----- GIVEN DATA
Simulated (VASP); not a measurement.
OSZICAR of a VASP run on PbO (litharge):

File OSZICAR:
----------

**REQUIRED ACTION:**
Give back every line above, unchanged.

**EXERCISE ANSWER:**
Simulated (VASP); not a measurement.
OSZICAR of a VASP run on PbO (litharge):

File OSZICAR:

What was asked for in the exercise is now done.